BRIEF ▸
A word-for-word retyping of the listing is the goal.

START GIVEN INFORMATION

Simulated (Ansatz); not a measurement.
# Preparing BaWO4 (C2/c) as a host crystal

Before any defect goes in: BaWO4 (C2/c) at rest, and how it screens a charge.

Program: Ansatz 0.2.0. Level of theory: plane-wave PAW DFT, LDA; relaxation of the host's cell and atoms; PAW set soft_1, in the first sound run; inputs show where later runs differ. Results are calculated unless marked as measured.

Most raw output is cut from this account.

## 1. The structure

END GIVEN INFORMATION

ANSWER BOX ▸
Simulated (Ansatz); not a measurement.
# Preparing BaWO4 (C2/c) as a host crystal

Before any defect goes in: BaWO4 (C2/c) at rest, and how it screens a charge.

Program: Ansatz 0.2.0. Level of theory: plane-wave PAW DFT, LDA; relaxation of the host's cell and atoms; PAW set soft_1, in the first sound run; inputs show where later runs differ. Results are calculated unless marked as measured.

Most raw output is cut from this account.

## 1. The structure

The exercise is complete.